**ASSIGNED TASK:**
Output the data once more, exactly as given.

**DATA PROVIDED:**
□ □ □ □

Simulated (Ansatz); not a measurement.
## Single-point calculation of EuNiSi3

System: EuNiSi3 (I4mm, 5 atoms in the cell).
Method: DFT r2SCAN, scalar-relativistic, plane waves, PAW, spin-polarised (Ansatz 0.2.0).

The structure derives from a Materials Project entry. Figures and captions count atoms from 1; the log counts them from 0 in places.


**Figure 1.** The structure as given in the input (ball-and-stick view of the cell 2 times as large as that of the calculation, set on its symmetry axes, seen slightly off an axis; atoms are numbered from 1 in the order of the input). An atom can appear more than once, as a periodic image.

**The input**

□ □ □ □

**EXERCISE RESPONSE:**
Simulated (Ansatz); not a measurement.
## Single-point calculation of EuNiSi3

System: EuNiSi3 (I4mm, 5 atoms in the cell).
Method: DFT r2SCAN, scalar-relativistic, plane waves, PAW, spin-polarised (Ansatz 0.2.0).

The structure derives from a Materials Project entry. Figures and captions count atoms from 1; the log counts them from 0 in places.


**Figure 1.** The structure as given in the input (ball-and-stick view of the cell 2 times as large as that of the calculation, set on its symmetry axes, seen slightly off an axis; atoms are numbered from 1 in the order of the input). An atom can appear more than once, as a periodic image.

**The input**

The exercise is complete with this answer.